*** RECORD SET ***

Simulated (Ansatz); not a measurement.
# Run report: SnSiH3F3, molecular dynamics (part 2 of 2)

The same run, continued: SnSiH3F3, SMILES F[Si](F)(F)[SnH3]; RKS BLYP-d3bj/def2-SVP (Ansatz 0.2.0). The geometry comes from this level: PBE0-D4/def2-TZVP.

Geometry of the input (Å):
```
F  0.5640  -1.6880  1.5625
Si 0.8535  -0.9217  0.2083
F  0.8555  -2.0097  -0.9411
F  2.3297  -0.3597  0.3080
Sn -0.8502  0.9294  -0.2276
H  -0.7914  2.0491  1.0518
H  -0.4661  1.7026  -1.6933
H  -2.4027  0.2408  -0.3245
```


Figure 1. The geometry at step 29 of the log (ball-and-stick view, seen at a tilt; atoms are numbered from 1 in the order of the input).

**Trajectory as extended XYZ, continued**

***

WORK TASK ▸
Write out the material from the first line to the last, exactly.

ANSWER SPACE ▸
Simulated (Ansatz); not a measurement.
# Run report: SnSiH3F3, molecular dynamics (part 2 of 2)

The same run, continued: SnSiH3F3, SMILES F[Si](F)(F)[SnH3]; RKS BLYP-d3bj/def2-SVP (Ansatz 0.2.0). The geometry comes from this level: PBE0-D4/def2-TZVP.

Geometry of the input (Å):
```
F  0.5640  -1.6880  1.5625
Si 0.8535  -0.9217  0.2083
F  0.8555  -2.0097  -0.9411
F  2.3297  -0.3597  0.3080
Sn -0.8502  0.9294  -0.2276
H  -0.7914  2.0491  1.0518
H  -0.4661  1.7026  -1.6933
H  -2.4027  0.2408  -0.3245
```


Figure 1. The geometry at step 29 of the log (ball-and-stick view, seen at a tilt; atoms are numbered from 1 in the order of the input).

**Trajectory as extended XYZ, continued**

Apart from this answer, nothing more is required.